▶ [Work item]:
Extract the full set of records that follows, word for word.

________________________________________

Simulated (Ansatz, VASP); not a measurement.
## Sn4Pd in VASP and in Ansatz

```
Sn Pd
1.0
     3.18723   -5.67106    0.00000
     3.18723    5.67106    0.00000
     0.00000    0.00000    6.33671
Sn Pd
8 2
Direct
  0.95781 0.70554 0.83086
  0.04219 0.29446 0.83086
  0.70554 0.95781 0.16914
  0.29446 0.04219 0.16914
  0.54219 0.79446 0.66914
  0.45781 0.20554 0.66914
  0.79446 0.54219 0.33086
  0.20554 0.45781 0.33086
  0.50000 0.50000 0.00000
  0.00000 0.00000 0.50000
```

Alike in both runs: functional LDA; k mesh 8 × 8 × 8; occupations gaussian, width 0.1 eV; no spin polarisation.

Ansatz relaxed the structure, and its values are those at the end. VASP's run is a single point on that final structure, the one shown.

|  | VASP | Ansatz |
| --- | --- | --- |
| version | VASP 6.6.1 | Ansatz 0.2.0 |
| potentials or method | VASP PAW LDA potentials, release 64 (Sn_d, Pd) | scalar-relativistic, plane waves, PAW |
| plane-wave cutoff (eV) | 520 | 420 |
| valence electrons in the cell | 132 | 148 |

________________________________________

▶ [Written solution]:
Simulated (Ansatz, VASP); not a measurement.
## Sn4Pd in VASP and in Ansatz

```
Sn Pd
1.0
     3.18723   -5.67106    0.00000
     3.18723    5.67106    0.00000
     0.00000    0.00000    6.33671
Sn Pd
8 2
Direct
  0.95781 0.70554 0.83086
  0.04219 0.29446 0.83086
  0.70554 0.95781 0.16914
  0.29446 0.04219 0.16914
  0.54219 0.79446 0.66914
  0.45781 0.20554 0.66914
  0.79446 0.54219 0.33086
  0.20554 0.45781 0.33086
  0.50000 0.50000 0.00000
  0.00000 0.00000 0.50000
```

Alike in both runs: functional LDA; k mesh 8 × 8 × 8; occupations gaussian, width 0.1 eV; no spin polarisation.

Ansatz relaxed the structure, and its values are those at the end. VASP's run is a single point on that final structure, the one shown.

|  | VASP | Ansatz |
| --- | --- | --- |
| version | VASP 6.6.1 | Ansatz 0.2.0 |
| potentials or method | VASP PAW LDA potentials, release 64 (Sn_d, Pd) | scalar-relativistic, plane waves, PAW |
| plane-wave cutoff (eV) | 520 | 420 |
| valence electrons in the cell | 132 | 148 |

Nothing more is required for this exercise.